ACTION ITEM
Output all records precisely as written.

● ● ● ● ● ● ●

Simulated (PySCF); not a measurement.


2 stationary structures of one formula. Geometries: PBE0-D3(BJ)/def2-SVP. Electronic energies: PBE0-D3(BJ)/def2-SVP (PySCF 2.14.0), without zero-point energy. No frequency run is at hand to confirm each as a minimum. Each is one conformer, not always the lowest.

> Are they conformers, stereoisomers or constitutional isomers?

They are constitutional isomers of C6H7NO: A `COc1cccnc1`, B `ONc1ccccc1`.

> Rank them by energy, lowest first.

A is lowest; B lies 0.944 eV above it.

● ● ● ● ● ● ●

TASK RESPONSE
Simulated (PySCF); not a measurement.


2 stationary structures of one formula. Geometries: PBE0-D3(BJ)/def2-SVP. Electronic energies: PBE0-D3(BJ)/def2-SVP (PySCF 2.14.0), without zero-point energy. No frequency run is at hand to confirm each as a minimum. Each is one conformer, not always the lowest.

> Are they conformers, stereoisomers or constitutional isomers?

They are constitutional isomers of C6H7NO: A `COc1cccnc1`, B `ONc1ccccc1`.

> Rank them by energy, lowest first.

A is lowest; B lies 0.944 eV above it.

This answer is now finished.